### RECORD EXCERPTS
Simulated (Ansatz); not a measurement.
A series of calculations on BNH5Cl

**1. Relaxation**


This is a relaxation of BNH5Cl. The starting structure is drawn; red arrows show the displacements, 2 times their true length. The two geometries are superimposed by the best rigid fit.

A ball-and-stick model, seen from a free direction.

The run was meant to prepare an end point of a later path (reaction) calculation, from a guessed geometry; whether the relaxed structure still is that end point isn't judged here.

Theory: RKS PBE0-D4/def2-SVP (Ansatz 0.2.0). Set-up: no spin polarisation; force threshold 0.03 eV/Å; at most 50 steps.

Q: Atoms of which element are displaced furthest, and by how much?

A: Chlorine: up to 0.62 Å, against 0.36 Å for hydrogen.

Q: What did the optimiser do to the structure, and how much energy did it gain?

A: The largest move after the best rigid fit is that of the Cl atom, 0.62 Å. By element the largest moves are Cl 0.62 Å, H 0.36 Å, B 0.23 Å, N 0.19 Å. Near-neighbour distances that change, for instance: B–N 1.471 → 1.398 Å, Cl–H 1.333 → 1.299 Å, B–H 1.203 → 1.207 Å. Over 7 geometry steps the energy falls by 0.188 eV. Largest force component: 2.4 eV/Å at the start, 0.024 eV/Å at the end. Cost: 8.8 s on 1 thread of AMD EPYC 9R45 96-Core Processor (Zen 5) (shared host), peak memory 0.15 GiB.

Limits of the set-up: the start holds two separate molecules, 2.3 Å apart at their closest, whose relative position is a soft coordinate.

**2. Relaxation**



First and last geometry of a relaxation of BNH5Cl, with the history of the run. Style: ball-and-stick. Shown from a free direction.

### ACTIVITY
After reading the listing, copy it out exactly and in full.

### WRITTEN REPLY
Simulated (Ansatz); not a measurement.
A series of calculations on BNH5Cl

**1. Relaxation**


This is a relaxation of BNH5Cl. The starting structure is drawn; red arrows show the displacements, 2 times their true length. The two geometries are superimposed by the best rigid fit.

A ball-and-stick model, seen from a free direction.

The run was meant to prepare an end point of a later path (reaction) calculation, from a guessed geometry; whether the relaxed structure still is that end point isn't judged here.

Theory: RKS PBE0-D4/def2-SVP (Ansatz 0.2.0). Set-up: no spin polarisation; force threshold 0.03 eV/Å; at most 50 steps.

Q: Atoms of which element are displaced furthest, and by how much?

A: Chlorine: up to 0.62 Å, against 0.36 Å for hydrogen.

Q: What did the optimiser do to the structure, and how much energy did it gain?

A: The largest move after the best rigid fit is that of the Cl atom, 0.62 Å. By element the largest moves are Cl 0.62 Å, H 0.36 Å, B 0.23 Å, N 0.19 Å. Near-neighbour distances that change, for instance: B–N 1.471 → 1.398 Å, Cl–H 1.333 → 1.299 Å, B–H 1.203 → 1.207 Å. Over 7 geometry steps the energy falls by 0.188 eV. Largest force component: 2.4 eV/Å at the start, 0.024 eV/Å at the end. Cost: 8.8 s on 1 thread of AMD EPYC 9R45 96-Core Processor (Zen 5) (shared host), peak memory 0.15 GiB.

Limits of the set-up: the start holds two separate molecules, 2.3 Å apart at their closest, whose relative position is a soft coordinate.

**2. Relaxation**



First and last geometry of a relaxation of BNH5Cl, with the history of the run. Style: ball-and-stick. Shown from a free direction.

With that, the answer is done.